Repeat only the stretch of lines below that runs from the line with "# A workflow on ClF (chlorine monofluoride)" through the line with "The calculation is run with ErgoSCF 3.8.", unaltered.

——
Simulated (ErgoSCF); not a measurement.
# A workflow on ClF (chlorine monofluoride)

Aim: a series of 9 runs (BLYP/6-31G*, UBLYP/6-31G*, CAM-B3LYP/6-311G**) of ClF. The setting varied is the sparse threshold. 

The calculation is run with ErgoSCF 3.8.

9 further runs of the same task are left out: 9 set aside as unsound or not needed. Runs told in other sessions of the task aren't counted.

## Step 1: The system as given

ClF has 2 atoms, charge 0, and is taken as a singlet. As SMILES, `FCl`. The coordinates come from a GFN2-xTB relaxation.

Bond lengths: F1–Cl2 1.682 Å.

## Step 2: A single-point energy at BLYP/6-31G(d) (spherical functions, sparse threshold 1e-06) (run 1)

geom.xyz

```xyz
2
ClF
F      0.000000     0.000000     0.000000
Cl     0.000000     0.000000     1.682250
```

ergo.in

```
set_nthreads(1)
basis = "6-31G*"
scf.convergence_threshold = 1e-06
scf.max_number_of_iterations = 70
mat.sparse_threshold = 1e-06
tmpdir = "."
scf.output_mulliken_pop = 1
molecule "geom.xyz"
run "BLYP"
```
——

**Written response**
# A workflow on ClF (chlorine monofluoride)

Aim: a series of 9 runs (BLYP/6-31G*, UBLYP/6-31G*, CAM-B3LYP/6-311G**) of ClF. The setting varied is the sparse threshold. 

The calculation is run with ErgoSCF 3.8.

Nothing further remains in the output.